────────

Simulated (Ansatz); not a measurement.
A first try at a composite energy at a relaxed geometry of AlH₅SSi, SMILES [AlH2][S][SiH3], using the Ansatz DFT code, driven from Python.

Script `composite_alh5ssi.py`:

────────

▶ Activity
The listing above is to be transcribed in full, with no line omitted.

▶ Response
Simulated (Ansatz); not a measurement.
A first try at a composite energy at a relaxed geometry of AlH₅SSi, SMILES [AlH2][S][SiH3], using the Ansatz DFT code, driven from Python.

Script `composite_alh5ssi.py`:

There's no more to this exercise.